══ Supplied records ══
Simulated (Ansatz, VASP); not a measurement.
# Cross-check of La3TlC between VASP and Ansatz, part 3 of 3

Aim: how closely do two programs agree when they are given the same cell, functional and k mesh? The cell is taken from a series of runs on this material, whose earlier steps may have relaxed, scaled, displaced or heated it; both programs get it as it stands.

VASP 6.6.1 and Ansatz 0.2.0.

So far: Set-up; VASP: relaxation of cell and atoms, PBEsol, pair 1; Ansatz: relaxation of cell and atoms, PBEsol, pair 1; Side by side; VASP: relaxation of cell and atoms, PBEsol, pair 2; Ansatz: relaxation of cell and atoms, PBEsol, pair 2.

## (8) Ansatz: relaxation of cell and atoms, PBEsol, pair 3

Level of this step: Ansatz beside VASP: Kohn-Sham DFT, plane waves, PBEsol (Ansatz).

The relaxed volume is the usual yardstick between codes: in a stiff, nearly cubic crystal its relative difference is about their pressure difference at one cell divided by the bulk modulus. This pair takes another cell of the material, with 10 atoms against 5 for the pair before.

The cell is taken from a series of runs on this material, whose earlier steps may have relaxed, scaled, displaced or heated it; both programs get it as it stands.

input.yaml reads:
═══

Activity>
Restate exactly the records above from their first line through the line that holds "# Cross-check of", please, including both and leaving out all others.

Task answer>
Simulated (Ansatz, VASP); not a measurement.
# Cross-check of La3TlC between VASP and Ansatz, part 3 of 3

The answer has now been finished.